### SUPPLIED RECORDS
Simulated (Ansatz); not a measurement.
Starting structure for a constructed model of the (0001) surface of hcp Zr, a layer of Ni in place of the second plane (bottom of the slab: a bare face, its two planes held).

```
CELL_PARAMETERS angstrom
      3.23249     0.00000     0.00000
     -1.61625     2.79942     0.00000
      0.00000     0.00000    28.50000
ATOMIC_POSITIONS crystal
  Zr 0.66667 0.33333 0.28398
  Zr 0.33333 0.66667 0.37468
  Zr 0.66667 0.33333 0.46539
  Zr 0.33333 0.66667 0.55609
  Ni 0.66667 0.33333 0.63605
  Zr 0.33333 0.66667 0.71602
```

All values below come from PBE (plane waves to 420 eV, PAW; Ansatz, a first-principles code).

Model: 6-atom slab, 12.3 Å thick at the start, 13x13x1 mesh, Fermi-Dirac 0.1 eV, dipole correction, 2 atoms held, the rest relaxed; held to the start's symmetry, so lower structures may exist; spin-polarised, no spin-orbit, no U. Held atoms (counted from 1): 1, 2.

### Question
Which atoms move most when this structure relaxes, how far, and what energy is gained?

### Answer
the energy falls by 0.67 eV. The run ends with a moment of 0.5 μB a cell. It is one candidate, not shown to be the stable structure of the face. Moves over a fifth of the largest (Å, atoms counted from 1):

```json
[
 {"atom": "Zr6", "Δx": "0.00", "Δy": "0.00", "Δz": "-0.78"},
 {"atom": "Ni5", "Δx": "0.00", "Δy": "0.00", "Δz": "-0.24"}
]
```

### WORK INSTRUCTION
The records above should be returned exactly.

### PROBLEM SOLUTION
Simulated (Ansatz); not a measurement.
Starting structure for a constructed model of the (0001) surface of hcp Zr, a layer of Ni in place of the second plane (bottom of the slab: a bare face, its two planes held).

```
CELL_PARAMETERS angstrom
      3.23249     0.00000     0.00000
     -1.61625     2.79942     0.00000
      0.00000     0.00000    28.50000
ATOMIC_POSITIONS crystal
  Zr 0.66667 0.33333 0.28398
  Zr 0.33333 0.66667 0.37468
  Zr 0.66667 0.33333 0.46539
  Zr 0.33333 0.66667 0.55609
  Ni 0.66667 0.33333 0.63605
  Zr 0.33333 0.66667 0.71602
```

All values below come from PBE (plane waves to 420 eV, PAW; Ansatz, a first-principles code).

Model: 6-atom slab, 12.3 Å thick at the start, 13x13x1 mesh, Fermi-Dirac 0.1 eV, dipole correction, 2 atoms held, the rest relaxed; held to the start's symmetry, so lower structures may exist; spin-polarised, no spin-orbit, no U. Held atoms (counted from 1): 1, 2.

### Question
Which atoms move most when this structure relaxes, how far, and what energy is gained?

### Answer
the energy falls by 0.67 eV. The run ends with a moment of 0.5 μB a cell. It is one candidate, not shown to be the stable structure of the face. Moves over a fifth of the largest (Å, atoms counted from 1):

```json
[
 {"atom": "Zr6", "Δx": "0.00", "Δy": "0.00", "Δz": "-0.78"},
 {"atom": "Ni5", "Δx": "0.00", "Δy": "0.00", "Δz": "-0.24"}
]
```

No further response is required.